[ASSIGNED TASK] For the listing below, return the line containing "- Free energy: -13194.3053", the line containing "- Spin: collinear", and all lines in between, exactly as written and nothing else.

-------- RAW DATA --------

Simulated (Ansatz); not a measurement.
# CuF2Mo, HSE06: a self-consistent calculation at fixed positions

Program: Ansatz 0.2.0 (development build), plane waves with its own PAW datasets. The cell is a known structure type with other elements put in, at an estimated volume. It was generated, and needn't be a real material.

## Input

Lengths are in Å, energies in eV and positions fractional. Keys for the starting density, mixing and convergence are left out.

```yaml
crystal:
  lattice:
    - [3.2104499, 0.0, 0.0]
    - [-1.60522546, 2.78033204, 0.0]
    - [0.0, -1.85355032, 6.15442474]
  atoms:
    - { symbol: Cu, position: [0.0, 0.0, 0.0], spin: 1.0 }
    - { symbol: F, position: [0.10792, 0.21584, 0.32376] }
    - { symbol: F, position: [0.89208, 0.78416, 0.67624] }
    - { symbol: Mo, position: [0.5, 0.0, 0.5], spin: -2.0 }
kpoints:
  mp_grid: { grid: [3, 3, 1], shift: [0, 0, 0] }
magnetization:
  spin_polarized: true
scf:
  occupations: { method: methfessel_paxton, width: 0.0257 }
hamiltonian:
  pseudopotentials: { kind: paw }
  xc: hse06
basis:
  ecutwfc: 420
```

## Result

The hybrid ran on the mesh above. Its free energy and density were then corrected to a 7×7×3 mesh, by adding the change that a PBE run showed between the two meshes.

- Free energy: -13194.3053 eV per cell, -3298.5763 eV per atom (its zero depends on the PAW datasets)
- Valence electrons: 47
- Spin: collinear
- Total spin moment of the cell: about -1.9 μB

--------

[SOLUTION]
- Free energy: -13194.3053 eV per cell, -3298.5763 eV per atom (its zero depends on the PAW datasets)
- Valence electrons: 47
- Spin: collinear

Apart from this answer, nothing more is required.